• **Work task**
Down to the final line, print the records again exactly.

• **Data excerpts**
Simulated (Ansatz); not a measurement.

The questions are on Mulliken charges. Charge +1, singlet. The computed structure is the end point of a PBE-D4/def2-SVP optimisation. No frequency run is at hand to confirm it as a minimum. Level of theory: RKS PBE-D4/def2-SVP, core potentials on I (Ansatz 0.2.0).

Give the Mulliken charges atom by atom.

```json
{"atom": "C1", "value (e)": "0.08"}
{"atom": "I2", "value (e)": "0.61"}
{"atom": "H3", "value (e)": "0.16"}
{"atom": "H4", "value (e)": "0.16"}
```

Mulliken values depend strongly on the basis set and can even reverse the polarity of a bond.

• **Exercise solution**
Simulated (Ansatz); not a measurement.

The questions are on Mulliken charges. Charge +1, singlet. The computed structure is the end point of a PBE-D4/def2-SVP optimisation. No frequency run is at hand to confirm it as a minimum. Level of theory: RKS PBE-D4/def2-SVP, core potentials on I (Ansatz 0.2.0).

Give the Mulliken charges atom by atom.

```json
{"atom": "C1", "value (e)": "0.08"}
{"atom": "I2", "value (e)": "0.61"}
{"atom": "H3", "value (e)": "0.16"}
{"atom": "H4", "value (e)": "0.16"}
```

Mulliken values depend strongly on the basis set and can even reverse the polarity of a bond.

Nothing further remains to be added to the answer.